- [The data]
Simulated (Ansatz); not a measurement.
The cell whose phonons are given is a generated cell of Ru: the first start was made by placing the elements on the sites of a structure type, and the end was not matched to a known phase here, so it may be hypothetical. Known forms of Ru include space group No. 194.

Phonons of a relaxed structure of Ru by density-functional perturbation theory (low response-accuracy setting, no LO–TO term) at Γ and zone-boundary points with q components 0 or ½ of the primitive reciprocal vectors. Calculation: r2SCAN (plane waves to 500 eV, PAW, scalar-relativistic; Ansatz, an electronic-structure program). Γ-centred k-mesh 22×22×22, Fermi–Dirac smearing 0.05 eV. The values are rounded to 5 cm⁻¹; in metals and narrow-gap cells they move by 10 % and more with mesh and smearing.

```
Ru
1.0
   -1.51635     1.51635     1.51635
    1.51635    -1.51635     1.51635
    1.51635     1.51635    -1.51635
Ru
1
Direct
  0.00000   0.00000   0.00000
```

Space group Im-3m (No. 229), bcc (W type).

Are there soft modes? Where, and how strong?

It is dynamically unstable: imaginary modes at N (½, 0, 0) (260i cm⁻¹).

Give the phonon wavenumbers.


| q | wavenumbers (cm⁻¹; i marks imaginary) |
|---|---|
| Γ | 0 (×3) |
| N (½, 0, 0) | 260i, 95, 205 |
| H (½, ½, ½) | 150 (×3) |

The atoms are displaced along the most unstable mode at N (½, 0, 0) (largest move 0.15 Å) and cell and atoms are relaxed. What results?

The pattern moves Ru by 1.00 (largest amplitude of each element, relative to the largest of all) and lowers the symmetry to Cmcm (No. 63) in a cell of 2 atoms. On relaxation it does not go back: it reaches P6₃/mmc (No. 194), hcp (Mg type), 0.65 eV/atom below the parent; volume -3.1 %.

- [Exercise] "The atoms are" marks the last line to print; print everything from the first line of the data through that line, unchanged, and nothing more.

- [Expected answer]
Simulated (Ansatz); not a measurement.
The cell whose phonons are given is a generated cell of Ru: the first start was made by placing the elements on the sites of a structure type, and the end was not matched to a known phase here, so it may be hypothetical. Known forms of Ru include space group No. 194.

Phonons of a relaxed structure of Ru by density-functional perturbation theory (low response-accuracy setting, no LO–TO term) at Γ and zone-boundary points with q components 0 or ½ of the primitive reciprocal vectors. Calculation: r2SCAN (plane waves to 500 eV, PAW, scalar-relativistic; Ansatz, an electronic-structure program). Γ-centred k-mesh 22×22×22, Fermi–Dirac smearing 0.05 eV. The values are rounded to 5 cm⁻¹; in metals and narrow-gap cells they move by 10 % and more with mesh and smearing.

```
Ru
1.0
   -1.51635     1.51635     1.51635
    1.51635    -1.51635     1.51635
    1.51635     1.51635    -1.51635
Ru
1
Direct
  0.00000   0.00000   0.00000
```

Space group Im-3m (No. 229), bcc (W type).

Are there soft modes? Where, and how strong?

It is dynamically unstable: imaginary modes at N (½, 0, 0) (260i cm⁻¹).

Give the phonon wavenumbers.


| q | wavenumbers (cm⁻¹; i marks imaginary) |
|---|---|
| Γ | 0 (×3) |
| N (½, 0, 0) | 260i, 95, 205 |
| H (½, ½, ½) | 150 (×3) |

The atoms are displaced along the most unstable mode at N (½, 0, 0) (largest move 0.15 Å) and cell and atoms are relaxed. What results?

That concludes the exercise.